> **Assigned task**
Without changing anything, set down every line shown below.

> **Provided records**
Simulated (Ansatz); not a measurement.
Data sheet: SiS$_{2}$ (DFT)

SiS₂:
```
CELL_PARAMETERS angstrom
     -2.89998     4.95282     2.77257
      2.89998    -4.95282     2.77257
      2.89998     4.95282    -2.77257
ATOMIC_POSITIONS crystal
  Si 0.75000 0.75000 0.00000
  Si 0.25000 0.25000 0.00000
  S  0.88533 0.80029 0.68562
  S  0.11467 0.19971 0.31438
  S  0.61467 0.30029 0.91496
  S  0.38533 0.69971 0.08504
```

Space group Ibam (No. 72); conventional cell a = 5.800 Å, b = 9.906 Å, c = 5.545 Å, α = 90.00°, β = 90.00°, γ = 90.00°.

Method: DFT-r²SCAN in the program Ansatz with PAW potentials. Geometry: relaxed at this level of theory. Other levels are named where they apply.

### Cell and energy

> **Problem solution**
Simulated (Ansatz); not a measurement.
Data sheet: SiS$_{2}$ (DFT)

SiS₂:
```
CELL_PARAMETERS angstrom
     -2.89998     4.95282     2.77257
      2.89998    -4.95282     2.77257
      2.89998     4.95282    -2.77257
ATOMIC_POSITIONS crystal
  Si 0.75000 0.75000 0.00000
  Si 0.25000 0.25000 0.00000
  S  0.88533 0.80029 0.68562
  S  0.11467 0.19971 0.31438
  S  0.61467 0.30029 0.91496
  S  0.38533 0.69971 0.08504
```

Space group Ibam (No. 72); conventional cell a = 5.800 Å, b = 9.906 Å, c = 5.545 Å, α = 90.00°, β = 90.00°, γ = 90.00°.

Method: DFT-r²SCAN in the program Ansatz with PAW potentials. Geometry: relaxed at this level of theory. Other levels are named where they apply.

### Cell and energy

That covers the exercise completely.